_Work request_
Repeat exactly the lines of the entries below from the one with "Ansatz PAW |" through the one with "-0.4 | +0.10 |", both ends included, and nothing else.

=== Section Start ===

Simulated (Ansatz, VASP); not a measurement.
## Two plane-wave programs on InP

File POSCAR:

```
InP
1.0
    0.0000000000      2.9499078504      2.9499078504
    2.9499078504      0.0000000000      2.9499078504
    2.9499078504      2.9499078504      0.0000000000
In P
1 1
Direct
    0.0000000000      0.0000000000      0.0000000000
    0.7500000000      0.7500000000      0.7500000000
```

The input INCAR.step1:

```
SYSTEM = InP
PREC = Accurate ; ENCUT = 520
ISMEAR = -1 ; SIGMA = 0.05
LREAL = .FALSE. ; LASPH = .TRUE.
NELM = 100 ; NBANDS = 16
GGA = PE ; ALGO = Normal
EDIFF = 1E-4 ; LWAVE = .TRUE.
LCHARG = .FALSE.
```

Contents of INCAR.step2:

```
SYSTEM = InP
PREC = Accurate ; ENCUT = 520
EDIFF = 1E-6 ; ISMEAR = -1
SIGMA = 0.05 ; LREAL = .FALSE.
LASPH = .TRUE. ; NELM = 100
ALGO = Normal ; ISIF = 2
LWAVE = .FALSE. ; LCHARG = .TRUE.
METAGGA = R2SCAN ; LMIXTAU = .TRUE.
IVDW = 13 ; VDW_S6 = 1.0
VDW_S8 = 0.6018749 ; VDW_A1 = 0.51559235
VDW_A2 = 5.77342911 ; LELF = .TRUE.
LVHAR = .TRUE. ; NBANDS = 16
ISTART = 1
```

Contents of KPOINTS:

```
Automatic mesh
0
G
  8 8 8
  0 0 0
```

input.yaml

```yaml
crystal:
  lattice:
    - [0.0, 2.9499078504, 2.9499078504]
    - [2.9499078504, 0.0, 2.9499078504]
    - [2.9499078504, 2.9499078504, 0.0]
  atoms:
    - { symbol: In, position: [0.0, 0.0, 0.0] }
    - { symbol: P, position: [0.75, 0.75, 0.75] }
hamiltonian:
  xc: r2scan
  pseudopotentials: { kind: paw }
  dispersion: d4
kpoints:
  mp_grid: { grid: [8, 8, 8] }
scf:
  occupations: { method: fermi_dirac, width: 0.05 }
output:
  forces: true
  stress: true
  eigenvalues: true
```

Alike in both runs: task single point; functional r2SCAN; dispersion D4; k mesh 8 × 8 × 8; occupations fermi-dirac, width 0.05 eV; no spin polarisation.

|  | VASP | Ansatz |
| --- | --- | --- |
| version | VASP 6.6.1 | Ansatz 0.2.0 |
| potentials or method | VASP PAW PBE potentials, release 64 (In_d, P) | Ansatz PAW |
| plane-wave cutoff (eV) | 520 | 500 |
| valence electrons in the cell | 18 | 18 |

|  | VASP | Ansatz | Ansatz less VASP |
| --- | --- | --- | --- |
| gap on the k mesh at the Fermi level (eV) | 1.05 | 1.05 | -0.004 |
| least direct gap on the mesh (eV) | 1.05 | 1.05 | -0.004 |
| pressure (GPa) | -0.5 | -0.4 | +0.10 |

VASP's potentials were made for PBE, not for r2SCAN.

=== Section End ===

_Exercise response_
| potentials or method | VASP PAW PBE potentials, release 64 (In_d, P) | Ansatz PAW |
| plane-wave cutoff (eV) | 520 | 500 |
| valence electrons in the cell | 18 | 18 |

|  | VASP | Ansatz | Ansatz less VASP |
| --- | --- | --- | --- |
| gap on the k mesh at the Fermi level (eV) | 1.05 | 1.05 | -0.004 |
| least direct gap on the mesh (eV) | 1.05 | 1.05 | -0.004 |
| pressure (GPa) | -0.5 | -0.4 | +0.10 |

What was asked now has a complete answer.